» **Extracted records**
Start of Block

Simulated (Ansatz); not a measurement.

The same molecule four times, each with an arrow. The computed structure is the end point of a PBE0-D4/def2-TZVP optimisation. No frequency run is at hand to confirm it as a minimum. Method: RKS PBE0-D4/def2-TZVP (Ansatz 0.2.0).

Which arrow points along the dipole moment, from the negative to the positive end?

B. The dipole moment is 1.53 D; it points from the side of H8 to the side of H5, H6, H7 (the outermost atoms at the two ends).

End of Block

» **Work order**
In your reply, restate exactly the lines from the start of the records above through the line holding "Which arrow points", including both, and nothing else.

» **Task solution**
Simulated (Ansatz); not a measurement.

The same molecule four times, each with an arrow. The computed structure is the end point of a PBE0-D4/def2-TZVP optimisation. No frequency run is at hand to confirm it as a minimum. Method: RKS PBE0-D4/def2-TZVP (Ansatz 0.2.0).

Which arrow points along the dipole moment, from the negative to the positive end?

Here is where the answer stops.